Work instruction: Write out the listing in full, matching it word for word.

Record extracts:
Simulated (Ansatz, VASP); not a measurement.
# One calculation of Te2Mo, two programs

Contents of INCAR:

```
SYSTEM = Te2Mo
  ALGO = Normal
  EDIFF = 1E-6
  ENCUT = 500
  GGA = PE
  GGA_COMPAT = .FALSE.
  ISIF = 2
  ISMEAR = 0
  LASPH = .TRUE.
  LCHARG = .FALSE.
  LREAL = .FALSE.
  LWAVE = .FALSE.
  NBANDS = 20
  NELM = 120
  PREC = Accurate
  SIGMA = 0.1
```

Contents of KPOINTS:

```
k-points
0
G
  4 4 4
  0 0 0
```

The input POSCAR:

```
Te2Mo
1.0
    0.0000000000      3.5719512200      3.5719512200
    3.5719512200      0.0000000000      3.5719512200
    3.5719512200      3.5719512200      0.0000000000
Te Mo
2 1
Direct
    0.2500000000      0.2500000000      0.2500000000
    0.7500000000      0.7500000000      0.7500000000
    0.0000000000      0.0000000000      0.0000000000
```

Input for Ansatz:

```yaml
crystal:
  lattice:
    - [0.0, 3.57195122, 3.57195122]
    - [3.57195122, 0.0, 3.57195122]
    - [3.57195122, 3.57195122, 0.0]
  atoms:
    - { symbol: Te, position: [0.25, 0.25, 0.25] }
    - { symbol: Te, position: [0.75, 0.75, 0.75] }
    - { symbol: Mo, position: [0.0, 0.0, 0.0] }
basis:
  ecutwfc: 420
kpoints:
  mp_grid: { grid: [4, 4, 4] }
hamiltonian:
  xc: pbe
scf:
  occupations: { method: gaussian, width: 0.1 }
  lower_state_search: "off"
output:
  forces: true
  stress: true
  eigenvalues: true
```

Solution:
Simulated (Ansatz, VASP); not a measurement.
# One calculation of Te2Mo, two programs

Contents of INCAR:

```
SYSTEM = Te2Mo
  ALGO = Normal
  EDIFF = 1E-6
  ENCUT = 500
  GGA = PE
  GGA_COMPAT = .FALSE.
  ISIF = 2
  ISMEAR = 0
  LASPH = .TRUE.
  LCHARG = .FALSE.
  LREAL = .FALSE.
  LWAVE = .FALSE.
  NBANDS = 20
  NELM = 120
  PREC = Accurate
  SIGMA = 0.1
```

Contents of KPOINTS:

```
k-points
0
G
  4 4 4
  0 0 0
```

The input POSCAR:

```
Te2Mo
1.0
    0.0000000000      3.5719512200      3.5719512200
    3.5719512200      0.0000000000      3.5719512200
    3.5719512200      3.5719512200      0.0000000000
Te Mo
2 1
Direct
    0.2500000000      0.2500000000      0.2500000000
    0.7500000000      0.7500000000      0.7500000000
    0.0000000000      0.0000000000      0.0000000000
```

Input for Ansatz:

```yaml
crystal:
  lattice:
    - [0.0, 3.57195122, 3.57195122]
    - [3.57195122, 0.0, 3.57195122]
    - [3.57195122, 3.57195122, 0.0]
  atoms:
    - { symbol: Te, position: [0.25, 0.25, 0.25] }
    - { symbol: Te, position: [0.75, 0.75, 0.75] }
    - { symbol: Mo, position: [0.0, 0.0, 0.0] }
basis:
  ecutwfc: 420
kpoints:
  mp_grid: { grid: [4, 4, 4] }
hamiltonian:
  xc: pbe
scf:
  occupations: { method: gaussian, width: 0.1 }
  lower_state_search: "off"
output:
  forces: true
  stress: true
  eigenvalues: true
```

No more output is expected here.